# INPUT DATA
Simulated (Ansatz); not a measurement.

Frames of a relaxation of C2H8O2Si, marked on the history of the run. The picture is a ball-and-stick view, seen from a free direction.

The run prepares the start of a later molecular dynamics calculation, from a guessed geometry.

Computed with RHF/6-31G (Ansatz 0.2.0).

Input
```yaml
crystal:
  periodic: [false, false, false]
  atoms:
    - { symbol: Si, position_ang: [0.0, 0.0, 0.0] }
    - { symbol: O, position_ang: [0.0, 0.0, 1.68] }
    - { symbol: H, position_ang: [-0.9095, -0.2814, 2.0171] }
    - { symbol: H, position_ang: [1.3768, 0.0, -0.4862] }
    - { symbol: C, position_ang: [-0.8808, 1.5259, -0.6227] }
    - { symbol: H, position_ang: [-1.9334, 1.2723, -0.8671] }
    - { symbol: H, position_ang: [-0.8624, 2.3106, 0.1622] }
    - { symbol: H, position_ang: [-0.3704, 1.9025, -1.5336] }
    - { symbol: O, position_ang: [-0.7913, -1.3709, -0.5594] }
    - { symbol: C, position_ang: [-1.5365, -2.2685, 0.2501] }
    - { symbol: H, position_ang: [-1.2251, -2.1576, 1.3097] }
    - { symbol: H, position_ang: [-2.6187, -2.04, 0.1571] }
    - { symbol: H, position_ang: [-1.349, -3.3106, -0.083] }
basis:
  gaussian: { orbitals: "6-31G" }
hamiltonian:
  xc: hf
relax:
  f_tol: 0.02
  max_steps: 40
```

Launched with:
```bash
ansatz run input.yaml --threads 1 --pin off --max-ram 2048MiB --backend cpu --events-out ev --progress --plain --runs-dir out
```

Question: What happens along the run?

# WORK TASK
Reproduce only what lies between the start of the listing above and the end of the line containing "The run prepares", keeping every line exact.

# WRITTEN ANSWER
Simulated (Ansatz); not a measurement.

Frames of a relaxation of C2H8O2Si, marked on the history of the run. The picture is a ball-and-stick view, seen from a free direction.

The run prepares the start of a later molecular dynamics calculation, from a guessed geometry.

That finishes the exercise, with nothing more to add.